• INFORMATION SUPPLIED:
------------------------------

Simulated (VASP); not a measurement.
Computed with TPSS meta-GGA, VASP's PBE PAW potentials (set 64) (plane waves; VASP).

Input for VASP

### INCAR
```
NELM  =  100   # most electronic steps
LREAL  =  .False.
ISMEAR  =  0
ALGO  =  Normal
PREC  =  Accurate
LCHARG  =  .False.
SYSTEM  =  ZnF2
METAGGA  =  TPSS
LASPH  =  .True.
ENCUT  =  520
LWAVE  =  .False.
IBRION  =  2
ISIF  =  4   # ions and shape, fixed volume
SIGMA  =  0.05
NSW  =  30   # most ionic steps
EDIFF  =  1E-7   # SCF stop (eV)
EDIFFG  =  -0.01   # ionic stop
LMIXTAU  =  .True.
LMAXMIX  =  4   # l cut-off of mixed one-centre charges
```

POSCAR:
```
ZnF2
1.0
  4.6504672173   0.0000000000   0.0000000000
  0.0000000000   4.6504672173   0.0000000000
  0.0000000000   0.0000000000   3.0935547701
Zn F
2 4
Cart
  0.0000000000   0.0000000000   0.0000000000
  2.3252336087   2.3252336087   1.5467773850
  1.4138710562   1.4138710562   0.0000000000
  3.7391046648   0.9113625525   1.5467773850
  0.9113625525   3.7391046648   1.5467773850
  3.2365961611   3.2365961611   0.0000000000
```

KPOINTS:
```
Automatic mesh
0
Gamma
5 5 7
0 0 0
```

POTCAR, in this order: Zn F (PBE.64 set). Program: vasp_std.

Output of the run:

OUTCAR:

------------------------------

• WORK ITEM: Would you restate, word for word, every line of the listing from its first line through the line with "Output of the"?

• EXPECTED ANSWER:
Simulated (VASP); not a measurement.
Computed with TPSS meta-GGA, VASP's PBE PAW potentials (set 64) (plane waves; VASP).

Input for VASP

### INCAR
```
NELM  =  100   # most electronic steps
LREAL  =  .False.
ISMEAR  =  0
ALGO  =  Normal
PREC  =  Accurate
LCHARG  =  .False.
SYSTEM  =  ZnF2
METAGGA  =  TPSS
LASPH  =  .True.
ENCUT  =  520
LWAVE  =  .False.
IBRION  =  2
ISIF  =  4   # ions and shape, fixed volume
SIGMA  =  0.05
NSW  =  30   # most ionic steps
EDIFF  =  1E-7   # SCF stop (eV)
EDIFFG  =  -0.01   # ionic stop
LMIXTAU  =  .True.
LMAXMIX  =  4   # l cut-off of mixed one-centre charges
```

POSCAR:
```
ZnF2
1.0
  4.6504672173   0.0000000000   0.0000000000
  0.0000000000   4.6504672173   0.0000000000
  0.0000000000   0.0000000000   3.0935547701
Zn F
2 4
Cart
  0.0000000000   0.0000000000   0.0000000000
  2.3252336087   2.3252336087   1.5467773850
  1.4138710562   1.4138710562   0.0000000000
  3.7391046648   0.9113625525   1.5467773850
  0.9113625525   3.7391046648   1.5467773850
  3.2365961611   3.2365961611   0.0000000000
```

KPOINTS:
```
Automatic mesh
0
Gamma
5 5 7
0 0 0
```

POTCAR, in this order: Zn F (PBE.64 set). Program: vasp_std.

Output of the run:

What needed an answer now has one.